→ **Activity**
Below is a listing; restate from it, character for character, the lines beginning at the line holding "YRh, Pm-3m, a" and ending at the line holding "Problem. Fit y", both included.

** Opening Extracted information block **

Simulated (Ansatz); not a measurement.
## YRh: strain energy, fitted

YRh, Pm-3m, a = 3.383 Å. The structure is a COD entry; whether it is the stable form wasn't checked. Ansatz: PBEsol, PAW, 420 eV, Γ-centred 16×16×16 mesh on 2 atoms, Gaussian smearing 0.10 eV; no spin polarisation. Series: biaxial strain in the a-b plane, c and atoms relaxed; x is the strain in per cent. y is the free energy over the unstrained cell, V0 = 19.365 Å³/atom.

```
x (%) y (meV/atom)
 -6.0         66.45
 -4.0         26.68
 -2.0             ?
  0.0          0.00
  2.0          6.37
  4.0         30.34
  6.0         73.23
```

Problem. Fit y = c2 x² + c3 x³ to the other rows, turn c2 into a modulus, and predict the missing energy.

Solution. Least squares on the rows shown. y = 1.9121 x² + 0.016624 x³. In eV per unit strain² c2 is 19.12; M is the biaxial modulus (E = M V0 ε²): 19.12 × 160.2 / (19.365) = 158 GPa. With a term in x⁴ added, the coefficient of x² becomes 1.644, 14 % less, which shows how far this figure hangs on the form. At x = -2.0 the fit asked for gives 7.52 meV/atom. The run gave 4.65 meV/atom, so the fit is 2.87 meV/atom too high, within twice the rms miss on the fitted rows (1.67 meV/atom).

** Closing Extracted information block **

→ **Worked solution**
YRh, Pm-3m, a = 3.383 Å. The structure is a COD entry; whether it is the stable form wasn't checked. Ansatz: PBEsol, PAW, 420 eV, Γ-centred 16×16×16 mesh on 2 atoms, Gaussian smearing 0.10 eV; no spin polarisation. Series: biaxial strain in the a-b plane, c and atoms relaxed; x is the strain in per cent. y is the free energy over the unstrained cell, V0 = 19.365 Å³/atom.

```
x (%) y (meV/atom)
 -6.0         66.45
 -4.0         26.68
 -2.0             ?
  0.0          0.00
  2.0          6.37
  4.0         30.34
  6.0         73.23
```

Problem. Fit y = c2 x² + c3 x³ to the other rows, turn c2 into a modulus, and predict the missing energy.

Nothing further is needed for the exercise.